WORK ORDER
The response must consist of the lines below from the one with "The runs use" through the one with "optimisation with GFN2-xTB**", exactly as they appear and with both ends kept.

EXCERPTED RECORDS
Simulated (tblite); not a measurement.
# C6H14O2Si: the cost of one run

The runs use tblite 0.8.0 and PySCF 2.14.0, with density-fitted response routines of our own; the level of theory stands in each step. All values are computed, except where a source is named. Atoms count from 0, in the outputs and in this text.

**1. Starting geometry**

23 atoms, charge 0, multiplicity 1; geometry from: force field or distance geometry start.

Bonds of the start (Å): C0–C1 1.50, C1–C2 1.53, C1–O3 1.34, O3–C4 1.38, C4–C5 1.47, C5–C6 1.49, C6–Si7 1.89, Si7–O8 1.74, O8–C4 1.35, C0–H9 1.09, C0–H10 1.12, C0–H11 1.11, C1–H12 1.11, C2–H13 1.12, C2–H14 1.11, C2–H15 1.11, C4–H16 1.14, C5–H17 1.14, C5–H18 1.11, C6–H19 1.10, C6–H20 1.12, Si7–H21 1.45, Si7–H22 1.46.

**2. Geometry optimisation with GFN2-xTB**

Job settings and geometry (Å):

YOUR SOLUTION
The runs use tblite 0.8.0 and PySCF 2.14.0, with density-fitted response routines of our own; the level of theory stands in each step. All values are computed, except where a source is named. Atoms count from 0, in the outputs and in this text.

**1. Starting geometry**

23 atoms, charge 0, multiplicity 1; geometry from: force field or distance geometry start.

Bonds of the start (Å): C0–C1 1.50, C1–C2 1.53, C1–O3 1.34, O3–C4 1.38, C4–C5 1.47, C5–C6 1.49, C6–Si7 1.89, Si7–O8 1.74, O8–C4 1.35, C0–H9 1.09, C0–H10 1.12, C0–H11 1.11, C1–H12 1.11, C2–H13 1.12, C2–H14 1.11, C2–H15 1.11, C4–H16 1.14, C5–H17 1.14, C5–H18 1.11, C6–H19 1.10, C6–H20 1.12, Si7–H21 1.45, Si7–H22 1.46.

**2. Geometry optimisation with GFN2-xTB**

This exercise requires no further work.